**WORK TASK**
This exercise calls for an exact transcription. Set down every record below.

**PROVIDED MATERIAL**
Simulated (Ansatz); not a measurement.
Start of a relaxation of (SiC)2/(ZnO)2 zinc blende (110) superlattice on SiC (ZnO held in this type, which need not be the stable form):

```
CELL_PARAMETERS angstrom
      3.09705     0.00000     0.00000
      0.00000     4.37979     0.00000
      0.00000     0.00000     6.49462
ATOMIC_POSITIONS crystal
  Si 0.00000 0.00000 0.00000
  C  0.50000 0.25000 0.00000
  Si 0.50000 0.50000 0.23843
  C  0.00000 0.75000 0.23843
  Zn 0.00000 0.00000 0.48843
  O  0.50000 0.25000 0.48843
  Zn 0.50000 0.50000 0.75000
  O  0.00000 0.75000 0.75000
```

**ANSWER SPACE**
Simulated (Ansatz); not a measurement.
Start of a relaxation of (SiC)2/(ZnO)2 zinc blende (110) superlattice on SiC (ZnO held in this type, which need not be the stable form):

```
CELL_PARAMETERS angstrom
      3.09705     0.00000     0.00000
      0.00000     4.37979     0.00000
      0.00000     0.00000     6.49462
ATOMIC_POSITIONS crystal
  Si 0.00000 0.00000 0.00000
  C  0.50000 0.25000 0.00000
  Si 0.50000 0.50000 0.23843
  C  0.00000 0.75000 0.23843
  Zn 0.00000 0.00000 0.48843
  O  0.50000 0.25000 0.48843
  Zn 0.50000 0.50000 0.75000
  O  0.00000 0.75000 0.75000
```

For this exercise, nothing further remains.